● Supplied information
- - - -

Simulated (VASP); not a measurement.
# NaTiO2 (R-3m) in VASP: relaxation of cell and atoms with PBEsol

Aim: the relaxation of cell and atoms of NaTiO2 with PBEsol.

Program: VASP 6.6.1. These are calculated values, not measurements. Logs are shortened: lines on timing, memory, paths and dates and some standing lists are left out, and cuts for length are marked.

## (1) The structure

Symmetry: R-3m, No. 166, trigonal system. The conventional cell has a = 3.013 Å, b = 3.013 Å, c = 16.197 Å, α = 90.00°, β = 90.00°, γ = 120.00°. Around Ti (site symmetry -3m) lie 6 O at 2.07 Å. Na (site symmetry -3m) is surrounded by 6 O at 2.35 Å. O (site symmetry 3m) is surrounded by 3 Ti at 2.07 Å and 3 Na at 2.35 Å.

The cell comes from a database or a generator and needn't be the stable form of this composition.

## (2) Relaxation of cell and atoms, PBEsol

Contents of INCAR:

- - - -

● Task item
Above are some lines. Repeat exactly, and only, those from the line that has "The cell comes" through the line that has "## (2) Relaxation of cell and atoms, PBEsol".

● Reply
The cell comes from a database or a generator and needn't be the stable form of this composition.

## (2) Relaxation of cell and atoms, PBEsol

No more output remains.